* [GIVEN RECORDS]:
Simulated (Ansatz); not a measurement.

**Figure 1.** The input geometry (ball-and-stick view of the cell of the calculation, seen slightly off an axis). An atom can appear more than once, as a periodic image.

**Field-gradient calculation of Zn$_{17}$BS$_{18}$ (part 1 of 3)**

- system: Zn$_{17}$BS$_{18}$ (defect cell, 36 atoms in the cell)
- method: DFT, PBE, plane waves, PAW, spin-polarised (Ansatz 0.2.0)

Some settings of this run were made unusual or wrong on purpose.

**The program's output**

* [TASK ITEM]:
Reproduce the full listing exactly.

* [YOUR RESPONSE]:
Simulated (Ansatz); not a measurement.

**Figure 1.** The input geometry (ball-and-stick view of the cell of the calculation, seen slightly off an axis). An atom can appear more than once, as a periodic image.

**Field-gradient calculation of Zn$_{17}$BS$_{18}$ (part 1 of 3)**

- system: Zn$_{17}$BS$_{18}$ (defect cell, 36 atoms in the cell)
- method: DFT, PBE, plane waves, PAW, spin-polarised (Ansatz 0.2.0)

Some settings of this run were made unusual or wrong on purpose.

**The program's output**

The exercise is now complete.